- DATA -
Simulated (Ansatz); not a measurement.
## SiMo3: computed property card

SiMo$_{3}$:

- ACTIVITY -
Line by line, reproduce the data above exactly.

- EXERCISE SOLUTION -
Simulated (Ansatz); not a measurement.
## SiMo3: computed property card

SiMo$_{3}$:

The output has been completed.